* _Requirement_
Locate, in the data below, the line that contains "Aim: relax a" and the line that contains "The end of the"; reproduce exactly those two lines and every line between them, nothing more.

* _Data shown_
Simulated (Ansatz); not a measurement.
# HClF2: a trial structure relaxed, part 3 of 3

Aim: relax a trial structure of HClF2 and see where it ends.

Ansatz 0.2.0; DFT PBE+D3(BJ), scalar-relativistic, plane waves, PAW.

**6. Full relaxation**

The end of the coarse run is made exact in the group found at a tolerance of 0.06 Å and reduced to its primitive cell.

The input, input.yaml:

* _Answer space_
Aim: relax a trial structure of HClF2 and see where it ends.

Ansatz 0.2.0; DFT PBE+D3(BJ), scalar-relativistic, plane waves, PAW.

**6. Full relaxation**

The end of the coarse run is made exact in the group found at a tolerance of 0.06 Å and reduced to its primitive cell.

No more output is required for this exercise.